* MATERIAL SHOWN
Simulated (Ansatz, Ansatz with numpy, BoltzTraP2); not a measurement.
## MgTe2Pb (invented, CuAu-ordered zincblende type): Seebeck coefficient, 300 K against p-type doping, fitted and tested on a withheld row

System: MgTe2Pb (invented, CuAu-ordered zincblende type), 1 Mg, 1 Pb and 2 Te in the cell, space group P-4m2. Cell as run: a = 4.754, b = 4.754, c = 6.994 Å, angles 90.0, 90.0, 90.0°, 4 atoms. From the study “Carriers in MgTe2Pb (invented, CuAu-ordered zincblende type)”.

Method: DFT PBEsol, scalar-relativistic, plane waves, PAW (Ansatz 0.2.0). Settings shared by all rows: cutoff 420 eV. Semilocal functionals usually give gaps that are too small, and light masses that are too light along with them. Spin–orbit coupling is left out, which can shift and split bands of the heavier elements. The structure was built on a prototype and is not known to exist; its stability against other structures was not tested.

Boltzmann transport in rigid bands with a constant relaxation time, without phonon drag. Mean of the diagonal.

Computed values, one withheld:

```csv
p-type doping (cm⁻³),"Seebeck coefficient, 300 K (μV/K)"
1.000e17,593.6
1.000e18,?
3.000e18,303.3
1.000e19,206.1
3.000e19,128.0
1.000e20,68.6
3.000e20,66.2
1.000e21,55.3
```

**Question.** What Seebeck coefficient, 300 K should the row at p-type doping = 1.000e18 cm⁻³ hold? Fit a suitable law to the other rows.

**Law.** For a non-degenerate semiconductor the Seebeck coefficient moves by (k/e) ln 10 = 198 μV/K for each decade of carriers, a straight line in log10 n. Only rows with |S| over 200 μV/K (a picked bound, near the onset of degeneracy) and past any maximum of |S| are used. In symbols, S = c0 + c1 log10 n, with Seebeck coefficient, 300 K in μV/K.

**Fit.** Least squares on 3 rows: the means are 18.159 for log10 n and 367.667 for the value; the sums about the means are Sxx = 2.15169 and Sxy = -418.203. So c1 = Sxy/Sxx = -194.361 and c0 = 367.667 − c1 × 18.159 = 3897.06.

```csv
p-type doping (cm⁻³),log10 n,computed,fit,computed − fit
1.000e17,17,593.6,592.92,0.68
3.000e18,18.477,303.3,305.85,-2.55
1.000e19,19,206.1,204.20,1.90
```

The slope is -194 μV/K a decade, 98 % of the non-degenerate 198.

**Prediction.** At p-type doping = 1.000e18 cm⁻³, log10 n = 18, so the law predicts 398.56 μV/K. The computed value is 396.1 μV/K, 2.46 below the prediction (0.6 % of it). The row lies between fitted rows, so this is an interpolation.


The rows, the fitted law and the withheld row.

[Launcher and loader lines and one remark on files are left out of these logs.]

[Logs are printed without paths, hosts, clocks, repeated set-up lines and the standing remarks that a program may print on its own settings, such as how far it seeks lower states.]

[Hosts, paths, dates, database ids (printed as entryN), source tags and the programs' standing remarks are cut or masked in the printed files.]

* REQUIREMENT
Starting at the line above that contains "Boltzmann transport in", repeat each line exactly up to and including the line that contains "the other rows.", and stop there.

* SOLUTION
Boltzmann transport in rigid bands with a constant relaxation time, without phonon drag. Mean of the diagonal.

Computed values, one withheld:

```csv
p-type doping (cm⁻³),"Seebeck coefficient, 300 K (μV/K)"
1.000e17,593.6
1.000e18,?
3.000e18,303.3
1.000e19,206.1
3.000e19,128.0
1.000e20,68.6
3.000e20,66.2
1.000e21,55.3
```

**Question.** What Seebeck coefficient, 300 K should the row at p-type doping = 1.000e18 cm⁻³ hold? Fit a suitable law to the other rows.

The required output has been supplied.